_WORK ORDER_: Quote the entries below from the line with "# In2Li2O3, PBE: a" through the line with "Li 4 | 3.23 |", both ends included, and only those lines.

DATA EXCERPTS below:

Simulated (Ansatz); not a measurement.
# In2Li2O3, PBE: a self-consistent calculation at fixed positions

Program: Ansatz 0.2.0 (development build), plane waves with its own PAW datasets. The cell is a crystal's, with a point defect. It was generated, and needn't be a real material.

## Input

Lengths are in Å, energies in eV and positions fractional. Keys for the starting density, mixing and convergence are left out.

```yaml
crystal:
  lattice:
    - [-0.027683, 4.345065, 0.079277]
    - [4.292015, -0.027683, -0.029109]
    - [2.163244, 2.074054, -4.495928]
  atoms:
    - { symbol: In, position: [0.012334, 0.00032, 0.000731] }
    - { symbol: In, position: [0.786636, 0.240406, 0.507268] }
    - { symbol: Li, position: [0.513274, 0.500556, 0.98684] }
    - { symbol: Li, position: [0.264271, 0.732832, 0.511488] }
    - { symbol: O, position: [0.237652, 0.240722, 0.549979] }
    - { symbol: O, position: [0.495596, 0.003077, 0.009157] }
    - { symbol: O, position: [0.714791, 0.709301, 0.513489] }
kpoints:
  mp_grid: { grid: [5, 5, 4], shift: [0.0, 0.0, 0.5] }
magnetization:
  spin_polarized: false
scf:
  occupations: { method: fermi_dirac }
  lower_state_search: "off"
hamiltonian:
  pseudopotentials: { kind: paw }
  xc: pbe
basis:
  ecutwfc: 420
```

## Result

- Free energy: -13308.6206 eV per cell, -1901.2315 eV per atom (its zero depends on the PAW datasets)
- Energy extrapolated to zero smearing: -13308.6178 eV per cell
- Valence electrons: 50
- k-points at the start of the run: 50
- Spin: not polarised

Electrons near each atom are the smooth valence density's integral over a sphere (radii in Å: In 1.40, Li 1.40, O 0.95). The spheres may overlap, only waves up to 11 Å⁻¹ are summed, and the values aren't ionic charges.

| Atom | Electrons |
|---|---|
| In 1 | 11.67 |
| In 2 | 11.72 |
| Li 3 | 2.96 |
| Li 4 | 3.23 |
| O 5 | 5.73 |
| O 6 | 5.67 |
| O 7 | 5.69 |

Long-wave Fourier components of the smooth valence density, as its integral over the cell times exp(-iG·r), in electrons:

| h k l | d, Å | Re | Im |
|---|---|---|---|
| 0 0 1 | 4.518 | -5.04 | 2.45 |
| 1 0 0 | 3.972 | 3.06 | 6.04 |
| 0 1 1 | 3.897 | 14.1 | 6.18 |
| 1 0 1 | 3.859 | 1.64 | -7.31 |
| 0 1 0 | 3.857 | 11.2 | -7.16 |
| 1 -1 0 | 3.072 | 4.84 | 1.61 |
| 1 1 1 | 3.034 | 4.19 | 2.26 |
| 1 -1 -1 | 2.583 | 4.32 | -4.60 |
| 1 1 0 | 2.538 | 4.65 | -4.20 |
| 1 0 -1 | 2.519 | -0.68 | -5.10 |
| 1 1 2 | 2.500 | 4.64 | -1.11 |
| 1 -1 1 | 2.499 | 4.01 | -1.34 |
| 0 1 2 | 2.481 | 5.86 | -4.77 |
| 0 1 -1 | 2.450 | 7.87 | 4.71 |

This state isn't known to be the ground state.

End of DATA EXCERPTS.

_ANSWER SECTION_:
# In2Li2O3, PBE: a self-consistent calculation at fixed positions

Program: Ansatz 0.2.0 (development build), plane waves with its own PAW datasets. The cell is a crystal's, with a point defect. It was generated, and needn't be a real material.

## Input

Lengths are in Å, energies in eV and positions fractional. Keys for the starting density, mixing and convergence are left out.

```yaml
crystal:
  lattice:
    - [-0.027683, 4.345065, 0.079277]
    - [4.292015, -0.027683, -0.029109]
    - [2.163244, 2.074054, -4.495928]
  atoms:
    - { symbol: In, position: [0.012334, 0.00032, 0.000731] }
    - { symbol: In, position: [0.786636, 0.240406, 0.507268] }
    - { symbol: Li, position: [0.513274, 0.500556, 0.98684] }
    - { symbol: Li, position: [0.264271, 0.732832, 0.511488] }
    - { symbol: O, position: [0.237652, 0.240722, 0.549979] }
    - { symbol: O, position: [0.495596, 0.003077, 0.009157] }
    - { symbol: O, position: [0.714791, 0.709301, 0.513489] }
kpoints:
  mp_grid: { grid: [5, 5, 4], shift: [0.0, 0.0, 0.5] }
magnetization:
  spin_polarized: false
scf:
  occupations: { method: fermi_dirac }
  lower_state_search: "off"
hamiltonian:
  pseudopotentials: { kind: paw }
  xc: pbe
basis:
  ecutwfc: 420
```

## Result

- Free energy: -13308.6206 eV per cell, -1901.2315 eV per atom (its zero depends on the PAW datasets)
- Energy extrapolated to zero smearing: -13308.6178 eV per cell
- Valence electrons: 50
- k-points at the start of the run: 50
- Spin: not polarised

Electrons near each atom are the smooth valence density's integral over a sphere (radii in Å: In 1.40, Li 1.40, O 0.95). The spheres may overlap, only waves up to 11 Å⁻¹ are summed, and the values aren't ionic charges.

| Atom | Electrons |
|---|---|
| In 1 | 11.67 |
| In 2 | 11.72 |
| Li 3 | 2.96 |
| Li 4 | 3.23 |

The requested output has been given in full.